Source information.
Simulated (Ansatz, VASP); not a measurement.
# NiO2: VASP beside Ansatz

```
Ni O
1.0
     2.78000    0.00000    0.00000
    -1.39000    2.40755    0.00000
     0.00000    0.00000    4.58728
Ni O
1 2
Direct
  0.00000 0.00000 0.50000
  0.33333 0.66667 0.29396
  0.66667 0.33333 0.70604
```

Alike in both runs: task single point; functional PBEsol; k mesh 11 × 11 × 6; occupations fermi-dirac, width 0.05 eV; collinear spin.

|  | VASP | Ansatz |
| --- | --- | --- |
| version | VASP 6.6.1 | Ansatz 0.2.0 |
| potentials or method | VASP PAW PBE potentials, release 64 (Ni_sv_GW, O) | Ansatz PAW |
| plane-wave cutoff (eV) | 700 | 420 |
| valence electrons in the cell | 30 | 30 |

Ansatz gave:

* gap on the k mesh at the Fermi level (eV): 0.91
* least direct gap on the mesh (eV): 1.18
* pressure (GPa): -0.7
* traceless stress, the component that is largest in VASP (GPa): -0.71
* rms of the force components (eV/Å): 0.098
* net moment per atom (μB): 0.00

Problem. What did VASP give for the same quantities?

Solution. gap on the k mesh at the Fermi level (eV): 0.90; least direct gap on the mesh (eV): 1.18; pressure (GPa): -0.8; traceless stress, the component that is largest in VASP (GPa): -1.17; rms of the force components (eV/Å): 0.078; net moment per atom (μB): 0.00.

Task item. Set down the preceding data verbatim. Every line belongs in the copy.

Expected answer.
Simulated (Ansatz, VASP); not a measurement.
# NiO2: VASP beside Ansatz

```
Ni O
1.0
     2.78000    0.00000    0.00000
    -1.39000    2.40755    0.00000
     0.00000    0.00000    4.58728
Ni O
1 2
Direct
  0.00000 0.00000 0.50000
  0.33333 0.66667 0.29396
  0.66667 0.33333 0.70604
```

Alike in both runs: task single point; functional PBEsol; k mesh 11 × 11 × 6; occupations fermi-dirac, width 0.05 eV; collinear spin.

|  | VASP | Ansatz |
| --- | --- | --- |
| version | VASP 6.6.1 | Ansatz 0.2.0 |
| potentials or method | VASP PAW PBE potentials, release 64 (Ni_sv_GW, O) | Ansatz PAW |
| plane-wave cutoff (eV) | 700 | 420 |
| valence electrons in the cell | 30 | 30 |

Ansatz gave:

* gap on the k mesh at the Fermi level (eV): 0.91
* least direct gap on the mesh (eV): 1.18
* pressure (GPa): -0.7
* traceless stress, the component that is largest in VASP (GPa): -0.71
* rms of the force components (eV/Å): 0.098
* net moment per atom (μB): 0.00

Problem. What did VASP give for the same quantities?

Solution. gap on the k mesh at the Fermi level (eV): 0.90; least direct gap on the mesh (eV): 1.18; pressure (GPa): -0.8; traceless stress, the component that is largest in VASP (GPa): -1.17; rms of the force components (eV/Å): 0.078; net moment per atom (μB): 0.00.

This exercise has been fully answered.